<<<<
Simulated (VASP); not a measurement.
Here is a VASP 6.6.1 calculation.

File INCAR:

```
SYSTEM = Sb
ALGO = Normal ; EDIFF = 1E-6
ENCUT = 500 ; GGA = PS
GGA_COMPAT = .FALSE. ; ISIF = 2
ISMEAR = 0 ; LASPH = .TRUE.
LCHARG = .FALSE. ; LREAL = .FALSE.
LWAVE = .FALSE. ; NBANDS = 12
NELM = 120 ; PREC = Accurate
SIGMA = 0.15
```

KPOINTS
>>>>

ASSIGNMENT:
Would you please give all of the entries above once more, exactly as they are?

TASK ANSWER:
Simulated (VASP); not a measurement.
Here is a VASP 6.6.1 calculation.

File INCAR:

```
SYSTEM = Sb
ALGO = Normal ; EDIFF = 1E-6
ENCUT = 500 ; GGA = PS
GGA_COMPAT = .FALSE. ; ISIF = 2
ISMEAR = 0 ; LASPH = .TRUE.
LCHARG = .FALSE. ; LREAL = .FALSE.
LWAVE = .FALSE. ; NBANDS = 12
NELM = 120 ; PREC = Accurate
SIGMA = 0.15
```

KPOINTS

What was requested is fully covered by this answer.